Required action — Every line of the material below, from the top through the line with "TB-mBJ gives the", should be reproduced exactly.

Source information —
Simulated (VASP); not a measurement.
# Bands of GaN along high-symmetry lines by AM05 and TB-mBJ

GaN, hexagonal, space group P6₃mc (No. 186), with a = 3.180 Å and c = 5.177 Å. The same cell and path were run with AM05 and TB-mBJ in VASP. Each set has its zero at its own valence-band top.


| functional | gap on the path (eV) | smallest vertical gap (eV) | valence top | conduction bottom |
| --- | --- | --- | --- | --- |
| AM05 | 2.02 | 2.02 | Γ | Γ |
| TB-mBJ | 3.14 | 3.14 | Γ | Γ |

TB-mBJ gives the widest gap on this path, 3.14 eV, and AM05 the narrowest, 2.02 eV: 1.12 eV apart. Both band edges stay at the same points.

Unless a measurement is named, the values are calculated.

Task answer —
Simulated (VASP); not a measurement.
# Bands of GaN along high-symmetry lines by AM05 and TB-mBJ

GaN, hexagonal, space group P6₃mc (No. 186), with a = 3.180 Å and c = 5.177 Å. The same cell and path were run with AM05 and TB-mBJ in VASP. Each set has its zero at its own valence-band top.


| functional | gap on the path (eV) | smallest vertical gap (eV) | valence top | conduction bottom |
| --- | --- | --- | --- | --- |
| AM05 | 2.02 | 2.02 | Γ | Γ |
| TB-mBJ | 3.14 | 3.14 | Γ | Γ |

TB-mBJ gives the widest gap on this path, 3.14 eV, and AM05 the narrowest, 2.02 eV: 1.12 eV apart. Both band edges stay at the same points.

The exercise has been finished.